▶ **Work instruction**:
Output every entry verbatim.

▶ **Recorded information**:
━━━━━━━━━━━━━━━━━━━━
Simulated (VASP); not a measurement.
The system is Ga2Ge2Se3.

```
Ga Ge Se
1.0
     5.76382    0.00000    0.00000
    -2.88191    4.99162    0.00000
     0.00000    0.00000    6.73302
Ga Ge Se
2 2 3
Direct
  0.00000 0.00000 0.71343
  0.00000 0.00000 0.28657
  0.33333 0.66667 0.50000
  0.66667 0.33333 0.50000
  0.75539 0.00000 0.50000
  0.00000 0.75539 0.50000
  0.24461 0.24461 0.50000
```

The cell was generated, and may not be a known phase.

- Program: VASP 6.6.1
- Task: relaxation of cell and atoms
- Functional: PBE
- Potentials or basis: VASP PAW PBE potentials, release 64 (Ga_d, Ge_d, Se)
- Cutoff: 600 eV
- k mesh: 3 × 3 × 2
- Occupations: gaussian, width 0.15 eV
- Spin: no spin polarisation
━━━━━━━━━━━━━━━━━━━━

▶ **Written reply**:
Simulated (VASP); not a measurement.
The system is Ga2Ge2Se3.

```
Ga Ge Se
1.0
     5.76382    0.00000    0.00000
    -2.88191    4.99162    0.00000
     0.00000    0.00000    6.73302
Ga Ge Se
2 2 3
Direct
  0.00000 0.00000 0.71343
  0.00000 0.00000 0.28657
  0.33333 0.66667 0.50000
  0.66667 0.33333 0.50000
  0.75539 0.00000 0.50000
  0.00000 0.75539 0.50000
  0.24461 0.24461 0.50000
```

The cell was generated, and may not be a known phase.

- Program: VASP 6.6.1
- Task: relaxation of cell and atoms
- Functional: PBE
- Potentials or basis: VASP PAW PBE potentials, release 64 (Ga_d, Ge_d, Se)
- Cutoff: 600 eV
- k mesh: 3 × 3 × 2
- Occupations: gaussian, width 0.15 eV
- Spin: no spin polarisation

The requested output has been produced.